WORK ITEM → With the first line as the start and the line containing "Reference runs on NaCu6: the cell as given." as the end, write out every line of the records exactly.

RECORD SET →
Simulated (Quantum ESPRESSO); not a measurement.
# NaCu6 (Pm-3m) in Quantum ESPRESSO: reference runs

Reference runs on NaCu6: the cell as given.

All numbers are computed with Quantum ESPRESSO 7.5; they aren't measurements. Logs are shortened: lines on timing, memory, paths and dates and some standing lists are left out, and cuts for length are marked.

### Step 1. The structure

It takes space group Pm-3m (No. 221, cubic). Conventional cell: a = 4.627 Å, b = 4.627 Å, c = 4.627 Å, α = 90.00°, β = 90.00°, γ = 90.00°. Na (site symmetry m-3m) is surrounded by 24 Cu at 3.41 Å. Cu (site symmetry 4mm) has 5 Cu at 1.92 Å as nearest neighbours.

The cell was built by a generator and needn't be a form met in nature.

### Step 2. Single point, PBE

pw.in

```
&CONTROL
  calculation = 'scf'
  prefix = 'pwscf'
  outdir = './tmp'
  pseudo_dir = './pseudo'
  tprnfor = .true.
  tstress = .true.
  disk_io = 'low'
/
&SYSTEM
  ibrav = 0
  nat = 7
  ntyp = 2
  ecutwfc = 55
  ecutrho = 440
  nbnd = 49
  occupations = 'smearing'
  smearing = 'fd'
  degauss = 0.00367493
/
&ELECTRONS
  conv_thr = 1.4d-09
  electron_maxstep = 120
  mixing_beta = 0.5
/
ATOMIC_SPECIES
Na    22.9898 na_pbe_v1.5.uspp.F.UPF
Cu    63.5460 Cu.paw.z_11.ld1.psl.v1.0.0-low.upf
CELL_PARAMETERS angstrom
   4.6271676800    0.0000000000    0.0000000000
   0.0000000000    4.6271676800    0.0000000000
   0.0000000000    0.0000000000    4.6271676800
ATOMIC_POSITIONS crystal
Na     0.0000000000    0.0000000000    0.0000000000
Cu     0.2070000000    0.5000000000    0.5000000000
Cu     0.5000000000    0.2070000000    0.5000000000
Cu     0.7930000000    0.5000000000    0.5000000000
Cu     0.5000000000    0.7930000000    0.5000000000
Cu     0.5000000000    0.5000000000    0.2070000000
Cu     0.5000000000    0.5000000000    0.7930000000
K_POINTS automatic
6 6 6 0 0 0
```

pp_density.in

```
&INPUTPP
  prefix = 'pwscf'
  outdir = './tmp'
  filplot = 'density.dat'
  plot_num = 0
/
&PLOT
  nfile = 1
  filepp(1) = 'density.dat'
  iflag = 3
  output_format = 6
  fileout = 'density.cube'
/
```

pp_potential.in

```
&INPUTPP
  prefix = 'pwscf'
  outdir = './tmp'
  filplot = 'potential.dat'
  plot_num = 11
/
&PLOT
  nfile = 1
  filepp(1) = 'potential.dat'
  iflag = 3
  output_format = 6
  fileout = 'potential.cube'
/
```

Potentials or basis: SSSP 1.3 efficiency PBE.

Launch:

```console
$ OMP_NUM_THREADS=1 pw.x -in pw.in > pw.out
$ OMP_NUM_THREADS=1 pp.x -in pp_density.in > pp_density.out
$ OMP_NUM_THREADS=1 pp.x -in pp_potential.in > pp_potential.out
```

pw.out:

TASK SOLUTION →
Simulated (Quantum ESPRESSO); not a measurement.
# NaCu6 (Pm-3m) in Quantum ESPRESSO: reference runs

Reference runs on NaCu6: the cell as given.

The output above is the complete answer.